● Work task: Exactly the lines from the start of the data through the line containing "B. Space group" should be output, with both ends kept and nothing added.

------ Material supplied

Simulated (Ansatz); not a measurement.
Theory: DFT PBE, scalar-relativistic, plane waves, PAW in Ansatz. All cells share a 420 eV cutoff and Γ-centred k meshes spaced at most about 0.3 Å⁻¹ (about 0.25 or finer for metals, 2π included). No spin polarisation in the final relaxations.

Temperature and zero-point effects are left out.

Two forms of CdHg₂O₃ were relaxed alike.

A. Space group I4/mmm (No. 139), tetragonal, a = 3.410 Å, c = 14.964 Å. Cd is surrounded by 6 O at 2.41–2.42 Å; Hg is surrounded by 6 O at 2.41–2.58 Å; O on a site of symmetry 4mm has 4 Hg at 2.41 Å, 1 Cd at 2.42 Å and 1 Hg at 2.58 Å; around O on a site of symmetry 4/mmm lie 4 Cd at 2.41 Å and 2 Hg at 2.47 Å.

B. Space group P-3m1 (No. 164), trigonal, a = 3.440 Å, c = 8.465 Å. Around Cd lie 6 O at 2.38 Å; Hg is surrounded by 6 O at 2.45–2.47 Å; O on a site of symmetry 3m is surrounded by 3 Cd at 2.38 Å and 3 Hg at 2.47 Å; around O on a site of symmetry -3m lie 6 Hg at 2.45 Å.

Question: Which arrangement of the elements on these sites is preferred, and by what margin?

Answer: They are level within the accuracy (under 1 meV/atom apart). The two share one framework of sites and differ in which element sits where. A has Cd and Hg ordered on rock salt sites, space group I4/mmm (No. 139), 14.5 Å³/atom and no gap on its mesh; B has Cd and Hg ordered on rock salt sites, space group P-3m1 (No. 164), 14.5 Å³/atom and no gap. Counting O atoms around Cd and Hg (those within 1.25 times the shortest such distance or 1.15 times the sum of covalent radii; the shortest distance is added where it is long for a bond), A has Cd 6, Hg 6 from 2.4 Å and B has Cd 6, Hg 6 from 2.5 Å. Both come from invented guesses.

------------

● Result:
Simulated (Ansatz); not a measurement.
Theory: DFT PBE, scalar-relativistic, plane waves, PAW in Ansatz. All cells share a 420 eV cutoff and Γ-centred k meshes spaced at most about 0.3 Å⁻¹ (about 0.25 or finer for metals, 2π included). No spin polarisation in the final relaxations.

Temperature and zero-point effects are left out.

Two forms of CdHg₂O₃ were relaxed alike.

A. Space group I4/mmm (No. 139), tetragonal, a = 3.410 Å, c = 14.964 Å. Cd is surrounded by 6 O at 2.41–2.42 Å; Hg is surrounded by 6 O at 2.41–2.58 Å; O on a site of symmetry 4mm has 4 Hg at 2.41 Å, 1 Cd at 2.42 Å and 1 Hg at 2.58 Å; around O on a site of symmetry 4/mmm lie 4 Cd at 2.41 Å and 2 Hg at 2.47 Å.

B. Space group P-3m1 (No. 164), trigonal, a = 3.440 Å, c = 8.465 Å. Around Cd lie 6 O at 2.38 Å; Hg is surrounded by 6 O at 2.45–2.47 Å; O on a site of symmetry 3m is surrounded by 3 Cd at 2.38 Å and 3 Hg at 2.47 Å; around O on a site of symmetry -3m lie 6 Hg at 2.45 Å.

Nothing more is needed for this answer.